'''

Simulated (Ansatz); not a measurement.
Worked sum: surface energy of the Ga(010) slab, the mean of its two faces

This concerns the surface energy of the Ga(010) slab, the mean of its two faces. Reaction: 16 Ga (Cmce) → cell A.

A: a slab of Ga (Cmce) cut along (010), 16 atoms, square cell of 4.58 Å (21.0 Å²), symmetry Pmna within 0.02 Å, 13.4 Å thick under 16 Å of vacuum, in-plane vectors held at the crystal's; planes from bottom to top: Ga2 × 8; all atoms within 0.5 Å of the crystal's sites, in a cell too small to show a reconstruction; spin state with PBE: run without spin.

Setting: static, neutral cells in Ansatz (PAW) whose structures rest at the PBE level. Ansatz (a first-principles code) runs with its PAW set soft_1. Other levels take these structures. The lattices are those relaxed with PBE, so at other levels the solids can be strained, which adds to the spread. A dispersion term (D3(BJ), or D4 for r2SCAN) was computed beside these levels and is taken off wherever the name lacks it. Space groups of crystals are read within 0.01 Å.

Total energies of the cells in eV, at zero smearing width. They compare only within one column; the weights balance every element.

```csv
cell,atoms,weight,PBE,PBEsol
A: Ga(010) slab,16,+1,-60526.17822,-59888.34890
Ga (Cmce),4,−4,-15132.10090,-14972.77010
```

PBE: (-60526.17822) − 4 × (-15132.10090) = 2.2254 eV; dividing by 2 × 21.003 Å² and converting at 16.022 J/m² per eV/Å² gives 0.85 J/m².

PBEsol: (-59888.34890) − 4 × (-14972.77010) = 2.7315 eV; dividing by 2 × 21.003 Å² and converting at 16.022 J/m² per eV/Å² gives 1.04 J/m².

'''

» **Work request**: Please copy exactly the lines from the first line of the records above through the line containing "A: a slab of", including both, and nothing more.

» **Exercise solution**:
Simulated (Ansatz); not a measurement.
Worked sum: surface energy of the Ga(010) slab, the mean of its two faces

This concerns the surface energy of the Ga(010) slab, the mean of its two faces. Reaction: 16 Ga (Cmce) → cell A.

A: a slab of Ga (Cmce) cut along (010), 16 atoms, square cell of 4.58 Å (21.0 Å²), symmetry Pmna within 0.02 Å, 13.4 Å thick under 16 Å of vacuum, in-plane vectors held at the crystal's; planes from bottom to top: Ga2 × 8; all atoms within 0.5 Å of the crystal's sites, in a cell too small to show a reconstruction; spin state with PBE: run without spin.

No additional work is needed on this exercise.